Provided material
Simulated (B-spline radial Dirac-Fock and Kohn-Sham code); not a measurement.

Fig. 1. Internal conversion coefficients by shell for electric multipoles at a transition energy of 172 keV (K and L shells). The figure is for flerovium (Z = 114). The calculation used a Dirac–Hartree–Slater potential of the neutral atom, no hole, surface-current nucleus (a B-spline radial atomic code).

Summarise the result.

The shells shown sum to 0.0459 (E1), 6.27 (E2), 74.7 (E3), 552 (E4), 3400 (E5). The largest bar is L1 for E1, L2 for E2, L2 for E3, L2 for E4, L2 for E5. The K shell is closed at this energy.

Work request
Please return every line from the first one in the records above down to the line containing "Summarise the result.", including both, exactly as written and nothing more.

Worked solution
Simulated (B-spline radial Dirac-Fock and Kohn-Sham code); not a measurement.

Fig. 1. Internal conversion coefficients by shell for electric multipoles at a transition energy of 172 keV (K and L shells). The figure is for flerovium (Z = 114). The calculation used a Dirac–Hartree–Slater potential of the neutral atom, no hole, surface-current nucleus (a B-spline radial atomic code).

Summarise the result.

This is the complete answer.